__Action item__: All entries must be given again exactly as written.

-.-.-

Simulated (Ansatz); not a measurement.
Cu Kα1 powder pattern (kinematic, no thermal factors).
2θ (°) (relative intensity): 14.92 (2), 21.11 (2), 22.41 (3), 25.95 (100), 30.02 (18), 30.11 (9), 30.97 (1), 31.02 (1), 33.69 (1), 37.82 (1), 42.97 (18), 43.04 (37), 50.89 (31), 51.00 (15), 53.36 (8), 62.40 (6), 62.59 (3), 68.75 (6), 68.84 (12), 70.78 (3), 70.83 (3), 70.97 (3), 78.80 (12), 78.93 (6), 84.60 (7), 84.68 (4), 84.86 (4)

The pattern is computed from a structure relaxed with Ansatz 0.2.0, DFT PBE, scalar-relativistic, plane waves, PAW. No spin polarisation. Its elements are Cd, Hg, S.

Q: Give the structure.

-.-.-

__Your response__:
Simulated (Ansatz); not a measurement.
Cu Kα1 powder pattern (kinematic, no thermal factors).
2θ (°) (relative intensity): 14.92 (2), 21.11 (2), 22.41 (3), 25.95 (100), 30.02 (18), 30.11 (9), 30.97 (1), 31.02 (1), 33.69 (1), 37.82 (1), 42.97 (18), 43.04 (37), 50.89 (31), 51.00 (15), 53.36 (8), 62.40 (6), 62.59 (3), 68.75 (6), 68.84 (12), 70.78 (3), 70.83 (3), 70.97 (3), 78.80 (12), 78.93 (6), 84.60 (7), 84.68 (4), 84.86 (4)

The pattern is computed from a structure relaxed with Ansatz 0.2.0, DFT PBE, scalar-relativistic, plane waves, PAW. No spin polarisation. Its elements are Cd, Hg, S.

Q: Give the structure.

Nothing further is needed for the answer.